== Exercise ==
An acceptable answer contains each line of the material, unchanged.

== Entries shown ==
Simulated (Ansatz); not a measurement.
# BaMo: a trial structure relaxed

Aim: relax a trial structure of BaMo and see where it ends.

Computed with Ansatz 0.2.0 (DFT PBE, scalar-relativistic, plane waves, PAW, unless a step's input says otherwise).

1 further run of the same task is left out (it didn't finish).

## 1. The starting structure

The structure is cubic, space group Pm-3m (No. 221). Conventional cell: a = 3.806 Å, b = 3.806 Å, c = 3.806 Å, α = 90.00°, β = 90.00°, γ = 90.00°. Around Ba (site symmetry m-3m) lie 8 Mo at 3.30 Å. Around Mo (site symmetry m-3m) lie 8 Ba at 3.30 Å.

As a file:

== Task answer ==
Simulated (Ansatz); not a measurement.
# BaMo: a trial structure relaxed

Aim: relax a trial structure of BaMo and see where it ends.

Computed with Ansatz 0.2.0 (DFT PBE, scalar-relativistic, plane waves, PAW, unless a step's input says otherwise).

1 further run of the same task is left out (it didn't finish).

## 1. The starting structure

The structure is cubic, space group Pm-3m (No. 221). Conventional cell: a = 3.806 Å, b = 3.806 Å, c = 3.806 Å, α = 90.00°, β = 90.00°, γ = 90.00°. Around Ba (site symmetry m-3m) lie 8 Mo at 3.30 Å. Around Mo (site symmetry m-3m) lie 8 Ba at 3.30 Å.

As a file:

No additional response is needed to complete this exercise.